*Source material*.
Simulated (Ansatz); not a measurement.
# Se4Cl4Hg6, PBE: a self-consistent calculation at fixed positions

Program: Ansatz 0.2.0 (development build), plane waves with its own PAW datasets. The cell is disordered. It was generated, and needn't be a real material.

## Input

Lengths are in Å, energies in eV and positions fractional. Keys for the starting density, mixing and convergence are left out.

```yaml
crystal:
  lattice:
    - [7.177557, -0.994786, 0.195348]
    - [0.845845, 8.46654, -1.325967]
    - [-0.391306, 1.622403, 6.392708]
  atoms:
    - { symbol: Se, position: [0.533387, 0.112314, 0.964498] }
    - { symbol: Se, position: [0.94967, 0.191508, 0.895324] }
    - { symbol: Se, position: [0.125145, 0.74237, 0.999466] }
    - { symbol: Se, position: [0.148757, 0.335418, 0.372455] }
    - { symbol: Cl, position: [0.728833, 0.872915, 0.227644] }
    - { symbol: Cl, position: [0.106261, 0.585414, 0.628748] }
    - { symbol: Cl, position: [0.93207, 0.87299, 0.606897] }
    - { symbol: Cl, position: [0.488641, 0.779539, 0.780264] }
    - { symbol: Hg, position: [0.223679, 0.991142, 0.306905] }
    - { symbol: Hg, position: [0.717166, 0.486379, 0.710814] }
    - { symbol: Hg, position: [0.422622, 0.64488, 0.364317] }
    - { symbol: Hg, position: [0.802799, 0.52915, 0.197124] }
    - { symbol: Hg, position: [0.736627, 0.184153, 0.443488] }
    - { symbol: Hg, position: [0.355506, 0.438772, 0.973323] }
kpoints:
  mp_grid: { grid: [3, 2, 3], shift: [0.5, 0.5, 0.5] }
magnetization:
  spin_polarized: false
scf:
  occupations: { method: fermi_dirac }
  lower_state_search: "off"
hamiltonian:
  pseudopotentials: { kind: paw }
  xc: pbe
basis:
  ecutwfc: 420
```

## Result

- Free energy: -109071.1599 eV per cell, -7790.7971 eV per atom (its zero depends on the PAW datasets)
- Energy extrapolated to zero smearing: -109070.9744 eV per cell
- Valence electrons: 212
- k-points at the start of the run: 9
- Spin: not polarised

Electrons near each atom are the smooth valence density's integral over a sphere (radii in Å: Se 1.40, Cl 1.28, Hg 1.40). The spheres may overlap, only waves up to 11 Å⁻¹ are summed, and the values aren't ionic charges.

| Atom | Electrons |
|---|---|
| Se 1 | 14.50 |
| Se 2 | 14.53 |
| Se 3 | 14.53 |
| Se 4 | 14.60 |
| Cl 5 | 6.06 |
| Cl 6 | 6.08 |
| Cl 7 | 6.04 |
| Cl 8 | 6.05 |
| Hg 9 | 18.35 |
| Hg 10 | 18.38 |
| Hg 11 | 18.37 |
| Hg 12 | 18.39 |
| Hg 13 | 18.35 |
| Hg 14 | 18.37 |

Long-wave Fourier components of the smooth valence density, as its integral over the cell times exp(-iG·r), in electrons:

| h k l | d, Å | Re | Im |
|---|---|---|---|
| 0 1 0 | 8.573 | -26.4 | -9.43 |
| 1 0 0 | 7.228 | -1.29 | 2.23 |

*Activity*. The lines to extract from the data above begin with the line containing "3 | 14.53 |" and end with the line containing "-26.4 | -9.43 |". Extract them exactly, including both.

*Reply*.
| Se 3 | 14.53 |
| Se 4 | 14.60 |
| Cl 5 | 6.06 |
| Cl 6 | 6.08 |
| Cl 7 | 6.04 |
| Cl 8 | 6.05 |
| Hg 9 | 18.35 |
| Hg 10 | 18.38 |
| Hg 11 | 18.37 |
| Hg 12 | 18.39 |
| Hg 13 | 18.35 |
| Hg 14 | 18.37 |

Long-wave Fourier components of the smooth valence density, as its integral over the cell times exp(-iG·r), in electrons:

| h k l | d, Å | Re | Im |
|---|---|---|---|
| 0 1 0 | 8.573 | -26.4 | -9.43 |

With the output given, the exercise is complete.